* WORK ITEM *
Write out the data exactly, every line included.

(RECORDED DATA)

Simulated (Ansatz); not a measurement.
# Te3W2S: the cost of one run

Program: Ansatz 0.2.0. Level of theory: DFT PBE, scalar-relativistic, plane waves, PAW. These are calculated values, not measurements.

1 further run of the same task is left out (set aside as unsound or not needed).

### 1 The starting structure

(End RECORDED DATA)

* RESPONSE AREA *
Simulated (Ansatz); not a measurement.
# Te3W2S: the cost of one run

Program: Ansatz 0.2.0. Level of theory: DFT PBE, scalar-relativistic, plane waves, PAW. These are calculated values, not measurements.

1 further run of the same task is left out (set aside as unsound or not needed).

### 1 The starting structure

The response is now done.